# WORK INSTRUCTION
Nothing is needed except the lines below that run from the one with "### 2. Relaxing the start structure" through the one with "The start structure is", repeated exactly.

........

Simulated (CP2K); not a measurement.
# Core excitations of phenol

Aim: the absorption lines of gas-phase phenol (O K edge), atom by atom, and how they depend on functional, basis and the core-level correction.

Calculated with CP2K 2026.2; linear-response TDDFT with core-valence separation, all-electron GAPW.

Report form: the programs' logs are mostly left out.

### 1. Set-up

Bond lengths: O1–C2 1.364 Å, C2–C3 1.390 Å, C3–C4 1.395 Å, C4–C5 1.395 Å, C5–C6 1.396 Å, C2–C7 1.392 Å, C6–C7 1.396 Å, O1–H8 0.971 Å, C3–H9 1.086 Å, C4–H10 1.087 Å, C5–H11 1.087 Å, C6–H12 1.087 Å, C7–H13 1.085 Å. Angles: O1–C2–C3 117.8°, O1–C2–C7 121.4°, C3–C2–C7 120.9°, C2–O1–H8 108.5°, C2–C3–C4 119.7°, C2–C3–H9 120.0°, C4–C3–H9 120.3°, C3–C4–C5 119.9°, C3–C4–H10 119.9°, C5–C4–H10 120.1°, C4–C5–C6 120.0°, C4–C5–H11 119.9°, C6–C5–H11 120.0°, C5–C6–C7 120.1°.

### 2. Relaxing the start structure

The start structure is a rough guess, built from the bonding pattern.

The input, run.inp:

........

# EXPECTED ANSWER
### 2. Relaxing the start structure

The start structure is a rough guess, built from the bonding pattern.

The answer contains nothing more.